__Assigned task__:
When you return the entries, keep every word and mark exactly as it is.

__Records shown__:

=== Section Start ===

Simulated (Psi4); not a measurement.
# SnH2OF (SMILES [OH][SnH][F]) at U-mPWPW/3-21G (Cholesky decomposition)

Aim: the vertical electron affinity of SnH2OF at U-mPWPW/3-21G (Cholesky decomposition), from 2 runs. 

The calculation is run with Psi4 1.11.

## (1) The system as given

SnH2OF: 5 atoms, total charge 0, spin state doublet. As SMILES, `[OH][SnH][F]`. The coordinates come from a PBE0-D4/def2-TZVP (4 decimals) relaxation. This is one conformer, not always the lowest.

=== Section End ===

__Exercise response__:
Simulated (Psi4); not a measurement.
# SnH2OF (SMILES [OH][SnH][F]) at U-mPWPW/3-21G (Cholesky decomposition)

Aim: the vertical electron affinity of SnH2OF at U-mPWPW/3-21G (Cholesky decomposition), from 2 runs. 

The calculation is run with Psi4 1.11.

## (1) The system as given

SnH2OF: 5 atoms, total charge 0, spin state doublet. As SMILES, `[OH][SnH][F]`. The coordinates come from a PBE0-D4/def2-TZVP (4 decimals) relaxation. This is one conformer, not always the lowest.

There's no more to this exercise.